> **Action item**:
Every line from the start of the listing below through the line that contains "Question: How are they related?" is to be reproduced word for word.

> **Data shown**:
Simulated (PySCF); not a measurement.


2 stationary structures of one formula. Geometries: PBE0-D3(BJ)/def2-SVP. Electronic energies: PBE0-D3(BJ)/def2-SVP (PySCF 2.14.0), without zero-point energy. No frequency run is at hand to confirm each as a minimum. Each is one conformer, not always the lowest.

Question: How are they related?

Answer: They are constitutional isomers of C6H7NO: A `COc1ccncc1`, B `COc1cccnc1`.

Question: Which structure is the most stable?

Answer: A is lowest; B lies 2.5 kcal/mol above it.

> **Exercise answer**:
Simulated (PySCF); not a measurement.


2 stationary structures of one formula. Geometries: PBE0-D3(BJ)/def2-SVP. Electronic energies: PBE0-D3(BJ)/def2-SVP (PySCF 2.14.0), without zero-point energy. No frequency run is at hand to confirm each as a minimum. Each is one conformer, not always the lowest.

Question: How are they related?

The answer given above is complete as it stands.